* [WORK INSTRUCTION]
The required output is every entry below, copied exactly.

* [PROVIDED INFORMATION]
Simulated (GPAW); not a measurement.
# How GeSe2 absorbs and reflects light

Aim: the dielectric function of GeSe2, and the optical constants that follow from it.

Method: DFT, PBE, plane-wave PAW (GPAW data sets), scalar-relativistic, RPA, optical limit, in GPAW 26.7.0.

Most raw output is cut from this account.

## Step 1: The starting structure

* [ANSWER AREA]
Simulated (GPAW); not a measurement.
# How GeSe2 absorbs and reflects light

Aim: the dielectric function of GeSe2, and the optical constants that follow from it.

Method: DFT, PBE, plane-wave PAW (GPAW data sets), scalar-relativistic, RPA, optical limit, in GPAW 26.7.0.

Most raw output is cut from this account.

## Step 1: The starting structure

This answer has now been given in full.